### Required action
Everything from the first line below through the line with "The calculation used" is to be transcribed exactly, and nothing past it.

### Information supplied
______

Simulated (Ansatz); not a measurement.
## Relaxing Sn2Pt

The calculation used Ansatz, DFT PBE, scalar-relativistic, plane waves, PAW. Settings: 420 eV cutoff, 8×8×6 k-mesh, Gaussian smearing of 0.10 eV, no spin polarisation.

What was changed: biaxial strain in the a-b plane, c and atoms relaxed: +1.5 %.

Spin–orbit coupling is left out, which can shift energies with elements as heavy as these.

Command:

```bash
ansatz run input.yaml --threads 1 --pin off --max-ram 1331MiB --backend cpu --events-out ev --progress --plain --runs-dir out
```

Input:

______

### Worked solution
Simulated (Ansatz); not a measurement.
## Relaxing Sn2Pt

The calculation used Ansatz, DFT PBE, scalar-relativistic, plane waves, PAW. Settings: 420 eV cutoff, 8×8×6 k-mesh, Gaussian smearing of 0.10 eV, no spin polarisation.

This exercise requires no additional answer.